**Provided records**
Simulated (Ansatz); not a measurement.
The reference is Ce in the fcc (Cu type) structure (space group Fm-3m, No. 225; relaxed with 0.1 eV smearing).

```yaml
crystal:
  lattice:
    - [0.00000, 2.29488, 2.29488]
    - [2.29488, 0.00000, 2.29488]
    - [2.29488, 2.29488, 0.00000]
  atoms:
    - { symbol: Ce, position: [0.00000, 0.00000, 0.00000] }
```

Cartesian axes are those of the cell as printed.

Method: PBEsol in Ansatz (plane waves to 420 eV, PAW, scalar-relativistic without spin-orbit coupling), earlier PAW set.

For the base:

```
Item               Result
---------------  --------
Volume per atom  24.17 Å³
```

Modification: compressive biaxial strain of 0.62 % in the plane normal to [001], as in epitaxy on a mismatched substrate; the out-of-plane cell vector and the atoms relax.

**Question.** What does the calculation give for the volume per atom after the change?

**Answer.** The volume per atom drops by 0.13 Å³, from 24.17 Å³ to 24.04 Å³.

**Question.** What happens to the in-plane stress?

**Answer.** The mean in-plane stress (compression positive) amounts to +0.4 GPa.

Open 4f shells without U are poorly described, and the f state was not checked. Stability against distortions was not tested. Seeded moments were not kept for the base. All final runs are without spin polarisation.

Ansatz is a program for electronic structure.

**Action item**
The required answer is the run of lines above, starting at the line with "after the change?" and ending at the line with "Open 4f shells", reproduced exactly with both ends.

**Result**
**Question.** What does the calculation give for the volume per atom after the change?

**Answer.** The volume per atom drops by 0.13 Å³, from 24.17 Å³ to 24.04 Å³.

**Question.** What happens to the in-plane stress?

**Answer.** The mean in-plane stress (compression positive) amounts to +0.4 GPa.

Open 4f shells without U are poorly described, and the f state was not checked. Stability against distortions was not tested. Seeded moments were not kept for the base. All final runs are without spin polarisation.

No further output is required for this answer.